# Material supplied
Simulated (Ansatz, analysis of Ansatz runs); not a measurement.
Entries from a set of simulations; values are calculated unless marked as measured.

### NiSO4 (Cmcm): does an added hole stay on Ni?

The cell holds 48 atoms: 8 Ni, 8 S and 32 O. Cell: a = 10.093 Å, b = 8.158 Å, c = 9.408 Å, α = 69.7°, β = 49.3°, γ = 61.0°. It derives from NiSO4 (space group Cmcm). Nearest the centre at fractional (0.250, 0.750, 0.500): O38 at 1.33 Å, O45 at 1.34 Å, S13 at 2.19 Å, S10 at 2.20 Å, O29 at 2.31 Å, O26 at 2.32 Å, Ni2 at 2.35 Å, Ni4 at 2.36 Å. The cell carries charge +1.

# Work item
In the answer, the listing above should be restated word for word.

# Answer box
Simulated (Ansatz, analysis of Ansatz runs); not a measurement.
Entries from a set of simulations; values are calculated unless marked as measured.

### NiSO4 (Cmcm): does an added hole stay on Ni?

The cell holds 48 atoms: 8 Ni, 8 S and 32 O. Cell: a = 10.093 Å, b = 8.158 Å, c = 9.408 Å, α = 69.7°, β = 49.3°, γ = 61.0°. It derives from NiSO4 (space group Cmcm). Nearest the centre at fractional (0.250, 0.750, 0.500): O38 at 1.33 Å, O45 at 1.34 Å, S13 at 2.19 Å, S10 at 2.20 Å, O29 at 2.31 Å, O26 at 2.32 Å, Ni2 at 2.35 Å, Ni4 at 2.36 Å. The cell carries charge +1.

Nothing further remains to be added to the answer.